Copy each line of the records below, from the first through the one that contains "## (8) Bands on the mesh of the strain series", exactly as written.

Extracted entries Block Start

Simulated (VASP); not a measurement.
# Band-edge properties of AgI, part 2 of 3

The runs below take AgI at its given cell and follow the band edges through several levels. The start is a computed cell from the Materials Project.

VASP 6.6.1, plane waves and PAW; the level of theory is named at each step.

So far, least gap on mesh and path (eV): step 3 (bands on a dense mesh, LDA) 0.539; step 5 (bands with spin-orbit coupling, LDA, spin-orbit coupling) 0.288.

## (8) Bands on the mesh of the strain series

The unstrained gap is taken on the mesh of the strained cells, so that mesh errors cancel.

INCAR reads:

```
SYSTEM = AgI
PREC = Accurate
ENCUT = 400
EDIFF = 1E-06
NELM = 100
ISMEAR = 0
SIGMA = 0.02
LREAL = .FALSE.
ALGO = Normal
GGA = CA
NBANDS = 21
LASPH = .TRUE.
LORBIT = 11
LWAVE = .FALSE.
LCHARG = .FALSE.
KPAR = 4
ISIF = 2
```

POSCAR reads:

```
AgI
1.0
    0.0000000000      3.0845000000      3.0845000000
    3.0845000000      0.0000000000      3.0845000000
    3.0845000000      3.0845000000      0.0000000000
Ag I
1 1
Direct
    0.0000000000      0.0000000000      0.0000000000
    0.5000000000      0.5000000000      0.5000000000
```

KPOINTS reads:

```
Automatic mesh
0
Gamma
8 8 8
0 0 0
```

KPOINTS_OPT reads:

Extracted entries Block End

▸ **Your response**:
Simulated (VASP); not a measurement.
# Band-edge properties of AgI, part 2 of 3

The runs below take AgI at its given cell and follow the band edges through several levels. The start is a computed cell from the Materials Project.

VASP 6.6.1, plane waves and PAW; the level of theory is named at each step.

So far, least gap on mesh and path (eV): step 3 (bands on a dense mesh, LDA) 0.539; step 5 (bands with spin-orbit coupling, LDA, spin-orbit coupling) 0.288.

## (8) Bands on the mesh of the strain series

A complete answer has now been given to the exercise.